**Assignment:**
Set down all of the lines below exactly as they are given.

**Data provided:**

^^^^

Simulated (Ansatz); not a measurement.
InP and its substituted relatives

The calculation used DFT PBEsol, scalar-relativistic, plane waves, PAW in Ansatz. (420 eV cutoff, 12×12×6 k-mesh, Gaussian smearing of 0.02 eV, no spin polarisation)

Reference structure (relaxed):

^^^^

**Task solution:**
Simulated (Ansatz); not a measurement.
InP and its substituted relatives

The calculation used DFT PBEsol, scalar-relativistic, plane waves, PAW in Ansatz. (420 eV cutoff, 12×12×6 k-mesh, Gaussian smearing of 0.02 eV, no spin polarisation)

Reference structure (relaxed):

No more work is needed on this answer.